Requirement :: Would you reproduce all of the entries below, character for character?

>>>

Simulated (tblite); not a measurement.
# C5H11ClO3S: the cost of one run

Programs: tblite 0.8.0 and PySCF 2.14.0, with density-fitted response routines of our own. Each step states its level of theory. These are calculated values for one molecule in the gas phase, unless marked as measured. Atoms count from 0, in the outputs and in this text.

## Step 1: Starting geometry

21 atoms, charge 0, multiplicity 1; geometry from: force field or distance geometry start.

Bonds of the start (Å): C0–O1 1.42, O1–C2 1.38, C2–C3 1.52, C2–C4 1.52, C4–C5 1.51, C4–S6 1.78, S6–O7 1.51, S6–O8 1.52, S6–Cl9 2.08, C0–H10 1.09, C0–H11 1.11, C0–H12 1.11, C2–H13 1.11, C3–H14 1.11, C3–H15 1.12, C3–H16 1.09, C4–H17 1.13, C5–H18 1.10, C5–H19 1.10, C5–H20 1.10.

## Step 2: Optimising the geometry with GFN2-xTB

<<<

Task answer ::
Simulated (tblite); not a measurement.
# C5H11ClO3S: the cost of one run

Programs: tblite 0.8.0 and PySCF 2.14.0, with density-fitted response routines of our own. Each step states its level of theory. These are calculated values for one molecule in the gas phase, unless marked as measured. Atoms count from 0, in the outputs and in this text.

## Step 1: Starting geometry

21 atoms, charge 0, multiplicity 1; geometry from: force field or distance geometry start.

Bonds of the start (Å): C0–O1 1.42, O1–C2 1.38, C2–C3 1.52, C2–C4 1.52, C4–C5 1.51, C4–S6 1.78, S6–O7 1.51, S6–O8 1.52, S6–Cl9 2.08, C0–H10 1.09, C0–H11 1.11, C0–H12 1.11, C2–H13 1.11, C3–H14 1.11, C3–H15 1.12, C3–H16 1.09, C4–H17 1.13, C5–H18 1.10, C5–H19 1.10, C5–H20 1.10.

## Step 2: Optimising the geometry with GFN2-xTB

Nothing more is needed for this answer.